ASSIGNMENT: Every record needs to be restated word for word.

AVAILABLE DATA:
┌────────
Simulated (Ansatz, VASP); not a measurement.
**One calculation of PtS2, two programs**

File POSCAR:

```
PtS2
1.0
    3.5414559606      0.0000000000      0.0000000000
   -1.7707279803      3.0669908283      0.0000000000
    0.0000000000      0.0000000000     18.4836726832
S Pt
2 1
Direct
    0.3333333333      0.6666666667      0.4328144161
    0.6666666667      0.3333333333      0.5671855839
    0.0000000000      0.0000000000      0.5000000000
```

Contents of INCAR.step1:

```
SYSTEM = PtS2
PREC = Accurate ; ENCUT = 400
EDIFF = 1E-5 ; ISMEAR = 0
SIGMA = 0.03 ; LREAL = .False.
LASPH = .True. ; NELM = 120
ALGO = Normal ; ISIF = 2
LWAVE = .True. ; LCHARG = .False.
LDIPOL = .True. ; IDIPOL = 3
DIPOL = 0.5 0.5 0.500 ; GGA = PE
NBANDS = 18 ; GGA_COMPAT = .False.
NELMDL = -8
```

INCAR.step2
└────────

WORKED SOLUTION:
Simulated (Ansatz, VASP); not a measurement.
**One calculation of PtS2, two programs**

File POSCAR:

```
PtS2
1.0
    3.5414559606      0.0000000000      0.0000000000
   -1.7707279803      3.0669908283      0.0000000000
    0.0000000000      0.0000000000     18.4836726832
S Pt
2 1
Direct
    0.3333333333      0.6666666667      0.4328144161
    0.6666666667      0.3333333333      0.5671855839
    0.0000000000      0.0000000000      0.5000000000
```

Contents of INCAR.step1:

```
SYSTEM = PtS2
PREC = Accurate ; ENCUT = 400
EDIFF = 1E-5 ; ISMEAR = 0
SIGMA = 0.03 ; LREAL = .False.
LASPH = .True. ; NELM = 120
ALGO = Normal ; ISIF = 2
LWAVE = .True. ; LCHARG = .False.
LDIPOL = .True. ; IDIPOL = 3
DIPOL = 0.5 0.5 0.500 ; GGA = PE
NBANDS = 18 ; GGA_COMPAT = .False.
NELMDL = -8
```

INCAR.step2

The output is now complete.